§ TASK ITEM
Top to bottom, every record is to be copied word for word.

↓

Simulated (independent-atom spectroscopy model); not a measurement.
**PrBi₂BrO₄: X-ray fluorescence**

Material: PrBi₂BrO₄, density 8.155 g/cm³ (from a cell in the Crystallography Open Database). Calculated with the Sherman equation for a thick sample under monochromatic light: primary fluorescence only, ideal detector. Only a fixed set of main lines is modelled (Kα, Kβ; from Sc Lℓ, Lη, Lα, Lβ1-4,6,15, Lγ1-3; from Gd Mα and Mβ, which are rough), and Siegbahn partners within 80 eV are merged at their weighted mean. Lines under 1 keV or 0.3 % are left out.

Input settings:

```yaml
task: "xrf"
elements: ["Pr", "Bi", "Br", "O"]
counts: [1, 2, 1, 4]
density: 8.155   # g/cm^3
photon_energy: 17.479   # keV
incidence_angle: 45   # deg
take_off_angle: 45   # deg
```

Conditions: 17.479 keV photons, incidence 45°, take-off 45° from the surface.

↑

§ WORKED SOLUTION
Simulated (independent-atom spectroscopy model); not a measurement.
**PrBi₂BrO₄: X-ray fluorescence**

Material: PrBi₂BrO₄, density 8.155 g/cm³ (from a cell in the Crystallography Open Database). Calculated with the Sherman equation for a thick sample under monochromatic light: primary fluorescence only, ideal detector. Only a fixed set of main lines is modelled (Kα, Kβ; from Sc Lℓ, Lη, Lα, Lβ1-4,6,15, Lγ1-3; from Gd Mα and Mβ, which are rough), and Siegbahn partners within 80 eV are merged at their weighted mean. Lines under 1 keV or 0.3 % are left out.

Input settings:

```yaml
task: "xrf"
elements: ["Pr", "Bi", "Br", "O"]
counts: [1, 2, 1, 4]
density: 8.155   # g/cm^3
photon_energy: 17.479   # keV
incidence_angle: 45   # deg
take_off_angle: 45   # deg
```

Conditions: 17.479 keV photons, incidence 45°, take-off 45° from the surface.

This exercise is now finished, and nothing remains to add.